## TASK ITEM:
Please output, without any change, the lines of the material below from the very first through the one with "# O2LuB2, BLYP: a".

## EXTRACTED INFORMATION:
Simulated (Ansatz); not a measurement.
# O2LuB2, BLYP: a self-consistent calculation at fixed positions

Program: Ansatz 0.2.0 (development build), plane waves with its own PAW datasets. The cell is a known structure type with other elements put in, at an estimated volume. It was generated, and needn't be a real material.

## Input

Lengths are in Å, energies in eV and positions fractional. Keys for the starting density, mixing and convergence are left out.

## EXPECTED ANSWER:
Simulated (Ansatz); not a measurement.
# O2LuB2, BLYP: a self-consistent calculation at fixed positions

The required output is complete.